* **Assignment**
Nothing should be output except the lines from the top of the material below through the line that contains "VASP | Ansatz |", each exactly as written.

* **Material shown**
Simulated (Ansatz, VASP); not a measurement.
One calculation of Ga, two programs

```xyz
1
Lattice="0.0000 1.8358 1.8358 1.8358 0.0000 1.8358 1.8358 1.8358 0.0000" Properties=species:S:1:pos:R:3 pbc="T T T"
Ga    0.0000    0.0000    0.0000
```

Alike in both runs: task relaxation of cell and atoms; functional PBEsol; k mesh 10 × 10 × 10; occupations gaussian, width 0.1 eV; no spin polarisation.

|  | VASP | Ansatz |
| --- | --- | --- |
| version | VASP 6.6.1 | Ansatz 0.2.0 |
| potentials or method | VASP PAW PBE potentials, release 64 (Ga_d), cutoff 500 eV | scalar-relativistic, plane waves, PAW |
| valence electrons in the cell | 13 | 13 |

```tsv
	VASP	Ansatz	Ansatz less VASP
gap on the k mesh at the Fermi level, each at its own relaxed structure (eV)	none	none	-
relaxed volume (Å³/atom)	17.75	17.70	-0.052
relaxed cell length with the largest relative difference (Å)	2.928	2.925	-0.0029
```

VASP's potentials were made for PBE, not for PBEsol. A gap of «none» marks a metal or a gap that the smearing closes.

* **Your response**
Simulated (Ansatz, VASP); not a measurement.
One calculation of Ga, two programs

```xyz
1
Lattice="0.0000 1.8358 1.8358 1.8358 0.0000 1.8358 1.8358 1.8358 0.0000" Properties=species:S:1:pos:R:3 pbc="T T T"
Ga    0.0000    0.0000    0.0000
```

Alike in both runs: task relaxation of cell and atoms; functional PBEsol; k mesh 10 × 10 × 10; occupations gaussian, width 0.1 eV; no spin polarisation.

|  | VASP | Ansatz |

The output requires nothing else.